=-=-=-=-=
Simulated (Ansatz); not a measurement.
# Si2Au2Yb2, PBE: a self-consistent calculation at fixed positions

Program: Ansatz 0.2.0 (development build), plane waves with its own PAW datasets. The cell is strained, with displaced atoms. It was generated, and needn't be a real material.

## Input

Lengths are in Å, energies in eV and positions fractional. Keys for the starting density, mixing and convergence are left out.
=-=-=-=-=

▶ **ACTION ITEM**
An exact reproduction of all the entries above is required.

▶ **EXERCISE RESPONSE**
Simulated (Ansatz); not a measurement.
# Si2Au2Yb2, PBE: a self-consistent calculation at fixed positions

Program: Ansatz 0.2.0 (development build), plane waves with its own PAW datasets. The cell is strained, with displaced atoms. It was generated, and needn't be a real material.

## Input

Lengths are in Å, energies in eV and positions fractional. Keys for the starting density, mixing and convergence are left out.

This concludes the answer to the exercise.